Work item:
Restate exactly the lines from the top of the listing below to the line containing "Most raw output is cut from this account."; the remaining lines are not wanted.

Information given:
:::
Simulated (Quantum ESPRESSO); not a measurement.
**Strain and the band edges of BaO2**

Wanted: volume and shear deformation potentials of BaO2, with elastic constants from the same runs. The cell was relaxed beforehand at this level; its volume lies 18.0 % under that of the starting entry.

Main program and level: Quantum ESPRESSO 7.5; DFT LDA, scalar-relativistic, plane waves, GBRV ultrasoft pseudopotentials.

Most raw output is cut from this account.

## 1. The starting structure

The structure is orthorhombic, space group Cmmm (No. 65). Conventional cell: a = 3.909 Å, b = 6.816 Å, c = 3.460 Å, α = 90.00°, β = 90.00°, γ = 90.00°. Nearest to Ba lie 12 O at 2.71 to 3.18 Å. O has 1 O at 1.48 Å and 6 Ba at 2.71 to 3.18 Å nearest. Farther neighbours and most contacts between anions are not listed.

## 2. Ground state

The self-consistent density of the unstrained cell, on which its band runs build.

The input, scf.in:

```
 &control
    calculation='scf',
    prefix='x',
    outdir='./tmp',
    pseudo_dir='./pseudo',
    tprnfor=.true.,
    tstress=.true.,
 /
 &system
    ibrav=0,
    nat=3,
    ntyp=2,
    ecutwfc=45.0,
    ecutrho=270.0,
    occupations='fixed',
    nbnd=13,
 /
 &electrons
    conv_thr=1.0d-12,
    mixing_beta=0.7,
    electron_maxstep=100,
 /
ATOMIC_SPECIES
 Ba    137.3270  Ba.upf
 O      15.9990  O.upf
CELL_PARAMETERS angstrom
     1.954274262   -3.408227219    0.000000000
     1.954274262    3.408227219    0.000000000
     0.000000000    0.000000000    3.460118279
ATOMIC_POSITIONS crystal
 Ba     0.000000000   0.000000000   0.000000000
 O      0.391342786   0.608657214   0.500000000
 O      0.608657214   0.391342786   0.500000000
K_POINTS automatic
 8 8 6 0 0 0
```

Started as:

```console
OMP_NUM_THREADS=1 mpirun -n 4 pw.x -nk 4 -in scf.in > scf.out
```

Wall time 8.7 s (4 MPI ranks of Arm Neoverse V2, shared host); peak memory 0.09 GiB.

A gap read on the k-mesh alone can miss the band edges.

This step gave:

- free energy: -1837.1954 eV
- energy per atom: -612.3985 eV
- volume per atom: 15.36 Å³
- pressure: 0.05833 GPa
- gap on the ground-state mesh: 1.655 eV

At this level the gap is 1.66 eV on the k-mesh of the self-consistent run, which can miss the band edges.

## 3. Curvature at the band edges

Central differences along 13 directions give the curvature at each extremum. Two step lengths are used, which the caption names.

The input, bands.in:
:::

Worked solution:
Simulated (Quantum ESPRESSO); not a measurement.
**Strain and the band edges of BaO2**

Wanted: volume and shear deformation potentials of BaO2, with elastic constants from the same runs. The cell was relaxed beforehand at this level; its volume lies 18.0 % under that of the starting entry.

Main program and level: Quantum ESPRESSO 7.5; DFT LDA, scalar-relativistic, plane waves, GBRV ultrasoft pseudopotentials.

Most raw output is cut from this account.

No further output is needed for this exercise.